[[ RAW DATA open ]]
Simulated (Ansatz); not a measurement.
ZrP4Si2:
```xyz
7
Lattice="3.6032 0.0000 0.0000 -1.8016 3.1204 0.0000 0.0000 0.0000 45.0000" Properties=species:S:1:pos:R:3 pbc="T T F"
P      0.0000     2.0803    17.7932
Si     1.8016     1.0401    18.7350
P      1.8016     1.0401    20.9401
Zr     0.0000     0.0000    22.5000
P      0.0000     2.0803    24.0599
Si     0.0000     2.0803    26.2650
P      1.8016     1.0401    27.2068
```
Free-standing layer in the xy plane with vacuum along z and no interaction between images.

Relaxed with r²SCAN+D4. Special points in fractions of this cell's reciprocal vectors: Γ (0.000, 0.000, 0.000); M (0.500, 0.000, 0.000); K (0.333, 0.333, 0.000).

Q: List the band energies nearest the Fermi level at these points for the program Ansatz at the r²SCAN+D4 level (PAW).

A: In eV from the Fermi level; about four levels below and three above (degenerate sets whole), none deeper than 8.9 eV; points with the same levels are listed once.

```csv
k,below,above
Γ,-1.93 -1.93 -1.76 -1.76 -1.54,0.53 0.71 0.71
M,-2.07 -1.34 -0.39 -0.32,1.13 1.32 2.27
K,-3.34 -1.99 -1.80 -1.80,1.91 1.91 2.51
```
[[ RAW DATA closed ]]

**ASSIGNMENT:** With nothing added or dropped, retype the listing above.

**ANSWER SECTION:**
Simulated (Ansatz); not a measurement.
ZrP4Si2:
```xyz
7
Lattice="3.6032 0.0000 0.0000 -1.8016 3.1204 0.0000 0.0000 0.0000 45.0000" Properties=species:S:1:pos:R:3 pbc="T T F"
P      0.0000     2.0803    17.7932
Si     1.8016     1.0401    18.7350
P      1.8016     1.0401    20.9401
Zr     0.0000     0.0000    22.5000
P      0.0000     2.0803    24.0599
Si     0.0000     2.0803    26.2650
P      1.8016     1.0401    27.2068
```
Free-standing layer in the xy plane with vacuum along z and no interaction between images.

Relaxed with r²SCAN+D4. Special points in fractions of this cell's reciprocal vectors: Γ (0.000, 0.000, 0.000); M (0.500, 0.000, 0.000); K (0.333, 0.333, 0.000).

Q: List the band energies nearest the Fermi level at these points for the program Ansatz at the r²SCAN+D4 level (PAW).

A: In eV from the Fermi level; about four levels below and three above (degenerate sets whole), none deeper than 8.9 eV; points with the same levels are listed once.

```csv
k,below,above
Γ,-1.93 -1.93 -1.76 -1.76 -1.54,0.53 0.71 0.71
M,-2.07 -1.34 -0.39 -0.32,1.13 1.32 2.27
K,-3.34 -1.99 -1.80 -1.80,1.91 1.91 2.51
```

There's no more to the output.